Your response should consist of the records below, repeated exactly.

________________________

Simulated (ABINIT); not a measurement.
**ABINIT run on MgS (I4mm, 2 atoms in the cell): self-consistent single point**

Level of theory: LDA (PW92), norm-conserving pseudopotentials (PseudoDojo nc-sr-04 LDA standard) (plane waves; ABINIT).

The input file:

________________________

Exercise output |
Simulated (ABINIT); not a measurement.
**ABINIT run on MgS (I4mm, 2 atoms in the cell): self-consistent single point**

Level of theory: LDA (PW92), norm-conserving pseudopotentials (PseudoDojo nc-sr-04 LDA standard) (plane waves; ABINIT).

The input file:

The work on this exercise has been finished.